**Recorded information:**
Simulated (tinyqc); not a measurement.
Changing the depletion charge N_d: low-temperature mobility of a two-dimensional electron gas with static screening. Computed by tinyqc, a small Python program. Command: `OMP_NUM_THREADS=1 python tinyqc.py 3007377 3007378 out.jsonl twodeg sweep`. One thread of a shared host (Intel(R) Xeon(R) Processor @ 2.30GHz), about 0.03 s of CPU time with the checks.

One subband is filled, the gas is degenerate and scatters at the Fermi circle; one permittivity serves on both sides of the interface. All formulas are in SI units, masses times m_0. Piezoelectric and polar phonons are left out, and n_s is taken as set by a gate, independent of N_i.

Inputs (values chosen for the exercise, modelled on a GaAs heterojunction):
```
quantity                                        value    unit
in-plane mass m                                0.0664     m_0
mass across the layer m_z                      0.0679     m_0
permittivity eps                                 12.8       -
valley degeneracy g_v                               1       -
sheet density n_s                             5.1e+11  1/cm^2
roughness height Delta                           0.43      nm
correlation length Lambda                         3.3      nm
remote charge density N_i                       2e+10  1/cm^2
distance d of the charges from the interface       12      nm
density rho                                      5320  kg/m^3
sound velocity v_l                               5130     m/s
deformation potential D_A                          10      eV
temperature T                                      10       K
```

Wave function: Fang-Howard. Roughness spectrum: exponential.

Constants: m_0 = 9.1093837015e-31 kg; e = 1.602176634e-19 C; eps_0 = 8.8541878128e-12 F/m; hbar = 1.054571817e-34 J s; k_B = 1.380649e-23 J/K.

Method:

**Work instruction:**
Write down exactly every line of the material above up to and including the line containing "One subband is".

**Written answer:**
Simulated (tinyqc); not a measurement.
Changing the depletion charge N_d: low-temperature mobility of a two-dimensional electron gas with static screening. Computed by tinyqc, a small Python program. Command: `OMP_NUM_THREADS=1 python tinyqc.py 3007377 3007378 out.jsonl twodeg sweep`. One thread of a shared host (Intel(R) Xeon(R) Processor @ 2.30GHz), about 0.03 s of CPU time with the checks.

One subband is filled, the gas is degenerate and scatters at the Fermi circle; one permittivity serves on both sides of the interface. All formulas are in SI units, masses times m_0. Piezoelectric and polar phonons are left out, and n_s is taken as set by a gate, independent of N_i.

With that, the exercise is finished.